• Activity
The full listing is to be written out again, unchanged.

**** Exercise data
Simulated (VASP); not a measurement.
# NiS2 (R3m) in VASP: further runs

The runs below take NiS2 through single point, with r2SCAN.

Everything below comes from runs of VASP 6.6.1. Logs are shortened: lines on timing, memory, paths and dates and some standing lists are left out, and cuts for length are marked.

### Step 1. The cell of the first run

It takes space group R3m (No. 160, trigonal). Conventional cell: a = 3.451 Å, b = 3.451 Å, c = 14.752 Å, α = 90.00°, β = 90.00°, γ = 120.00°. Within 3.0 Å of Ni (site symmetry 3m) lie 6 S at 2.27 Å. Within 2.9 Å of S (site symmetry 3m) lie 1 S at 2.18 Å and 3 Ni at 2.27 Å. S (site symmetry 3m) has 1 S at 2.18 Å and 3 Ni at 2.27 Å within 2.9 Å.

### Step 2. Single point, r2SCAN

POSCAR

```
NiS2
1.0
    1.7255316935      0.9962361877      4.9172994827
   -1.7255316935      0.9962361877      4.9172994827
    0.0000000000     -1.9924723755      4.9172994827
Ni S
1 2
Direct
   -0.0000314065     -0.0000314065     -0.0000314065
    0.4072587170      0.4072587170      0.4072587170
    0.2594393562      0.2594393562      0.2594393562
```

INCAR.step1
********

• Solution
Simulated (VASP); not a measurement.
# NiS2 (R3m) in VASP: further runs

The runs below take NiS2 through single point, with r2SCAN.

Everything below comes from runs of VASP 6.6.1. Logs are shortened: lines on timing, memory, paths and dates and some standing lists are left out, and cuts for length are marked.

### Step 1. The cell of the first run

It takes space group R3m (No. 160, trigonal). Conventional cell: a = 3.451 Å, b = 3.451 Å, c = 14.752 Å, α = 90.00°, β = 90.00°, γ = 120.00°. Within 3.0 Å of Ni (site symmetry 3m) lie 6 S at 2.27 Å. Within 2.9 Å of S (site symmetry 3m) lie 1 S at 2.18 Å and 3 Ni at 2.27 Å. S (site symmetry 3m) has 1 S at 2.18 Å and 3 Ni at 2.27 Å within 2.9 Å.

### Step 2. Single point, r2SCAN

POSCAR

```
NiS2
1.0
    1.7255316935      0.9962361877      4.9172994827
   -1.7255316935      0.9962361877      4.9172994827
    0.0000000000     -1.9924723755      4.9172994827
Ni S
1 2
Direct
   -0.0000314065     -0.0000314065     -0.0000314065
    0.4072587170      0.4072587170      0.4072587170
    0.2594393562      0.2594393562      0.2594393562
```

INCAR.step1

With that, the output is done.